Work order - A faithful, complete copy of the records is required.

*** Block opens ***

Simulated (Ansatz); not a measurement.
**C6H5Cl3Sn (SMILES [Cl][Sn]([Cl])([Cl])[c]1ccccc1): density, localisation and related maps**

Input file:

*** Block closes ***

Written answer -
Simulated (Ansatz); not a measurement.
**C6H5Cl3Sn (SMILES [Cl][Sn]([Cl])([Cl])[c]1ccccc1): density, localisation and related maps**

Input file:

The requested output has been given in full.